[Opening Data supplied section]
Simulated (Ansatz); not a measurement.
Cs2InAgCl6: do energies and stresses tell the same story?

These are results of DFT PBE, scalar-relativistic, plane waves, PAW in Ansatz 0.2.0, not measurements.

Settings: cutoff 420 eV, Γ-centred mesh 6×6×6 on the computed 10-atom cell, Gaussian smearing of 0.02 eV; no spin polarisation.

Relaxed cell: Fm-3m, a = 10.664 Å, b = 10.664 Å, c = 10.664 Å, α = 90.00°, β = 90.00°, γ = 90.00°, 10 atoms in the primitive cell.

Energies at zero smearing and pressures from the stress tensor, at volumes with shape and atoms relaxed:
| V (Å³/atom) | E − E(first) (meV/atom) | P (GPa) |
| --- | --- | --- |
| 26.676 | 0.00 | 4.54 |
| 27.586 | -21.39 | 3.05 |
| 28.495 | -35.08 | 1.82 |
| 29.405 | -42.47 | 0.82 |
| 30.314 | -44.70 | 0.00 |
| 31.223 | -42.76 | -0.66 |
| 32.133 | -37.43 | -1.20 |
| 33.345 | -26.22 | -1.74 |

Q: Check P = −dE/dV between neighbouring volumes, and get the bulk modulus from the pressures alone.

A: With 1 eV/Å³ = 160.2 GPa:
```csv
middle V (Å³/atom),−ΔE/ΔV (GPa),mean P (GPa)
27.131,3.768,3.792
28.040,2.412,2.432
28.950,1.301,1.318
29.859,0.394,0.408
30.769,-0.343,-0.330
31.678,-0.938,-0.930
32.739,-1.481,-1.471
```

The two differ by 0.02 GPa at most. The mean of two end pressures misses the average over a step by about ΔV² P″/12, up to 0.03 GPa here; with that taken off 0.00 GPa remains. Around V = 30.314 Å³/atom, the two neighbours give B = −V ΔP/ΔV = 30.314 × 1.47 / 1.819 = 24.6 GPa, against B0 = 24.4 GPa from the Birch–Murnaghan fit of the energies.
[Closing Data supplied section]

◆ **Task item**
Starting at the line that has "Cs2InAgCl6: do energies" and ending at the line that has "(meV/atom) | P (GPa) |", please write out the lines above exactly, leaving out all others.

◆ **Expected answer**
Cs2InAgCl6: do energies and stresses tell the same story?

These are results of DFT PBE, scalar-relativistic, plane waves, PAW in Ansatz 0.2.0, not measurements.

Settings: cutoff 420 eV, Γ-centred mesh 6×6×6 on the computed 10-atom cell, Gaussian smearing of 0.02 eV; no spin polarisation.

Relaxed cell: Fm-3m, a = 10.664 Å, b = 10.664 Å, c = 10.664 Å, α = 90.00°, β = 90.00°, γ = 90.00°, 10 atoms in the primitive cell.

Energies at zero smearing and pressures from the stress tensor, at volumes with shape and atoms relaxed:
| V (Å³/atom) | E − E(first) (meV/atom) | P (GPa) |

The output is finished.